Take the data below. Output it exactly from its first line through the line containing "## Step 1: Drawing up candidates".

*** Block opens ***

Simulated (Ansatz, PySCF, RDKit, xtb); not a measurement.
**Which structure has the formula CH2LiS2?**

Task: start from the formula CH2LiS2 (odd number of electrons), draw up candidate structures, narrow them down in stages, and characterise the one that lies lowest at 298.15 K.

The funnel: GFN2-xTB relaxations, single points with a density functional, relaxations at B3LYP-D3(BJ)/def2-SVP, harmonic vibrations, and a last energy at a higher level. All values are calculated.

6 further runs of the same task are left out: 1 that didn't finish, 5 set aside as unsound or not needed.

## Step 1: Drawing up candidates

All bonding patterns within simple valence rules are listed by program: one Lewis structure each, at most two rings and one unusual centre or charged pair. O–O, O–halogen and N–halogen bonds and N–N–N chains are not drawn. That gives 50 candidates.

*** Block closes ***

Answer space:
Simulated (Ansatz, PySCF, RDKit, xtb); not a measurement.
**Which structure has the formula CH2LiS2?**

Task: start from the formula CH2LiS2 (odd number of electrons), draw up candidate structures, narrow them down in stages, and characterise the one that lies lowest at 298.15 K.

The funnel: GFN2-xTB relaxations, single points with a density functional, relaxations at B3LYP-D3(BJ)/def2-SVP, harmonic vibrations, and a last energy at a higher level. All values are calculated.

6 further runs of the same task are left out: 1 that didn't finish, 5 set aside as unsound or not needed.

## Step 1: Drawing up candidates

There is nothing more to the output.